**Provided information**
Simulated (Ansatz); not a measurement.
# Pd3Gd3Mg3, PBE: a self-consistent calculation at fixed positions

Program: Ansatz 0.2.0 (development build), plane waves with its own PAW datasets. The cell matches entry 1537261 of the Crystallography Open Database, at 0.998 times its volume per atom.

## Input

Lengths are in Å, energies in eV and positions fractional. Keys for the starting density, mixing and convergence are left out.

**Requirement**
Reproduce the whole listing, exactly.

**Exercise answer**
Simulated (Ansatz); not a measurement.
# Pd3Gd3Mg3, PBE: a self-consistent calculation at fixed positions

Program: Ansatz 0.2.0 (development build), plane waves with its own PAW datasets. The cell matches entry 1537261 of the Crystallography Open Database, at 0.998 times its volume per atom.

## Input

Lengths are in Å, energies in eV and positions fractional. Keys for the starting density, mixing and convergence are left out.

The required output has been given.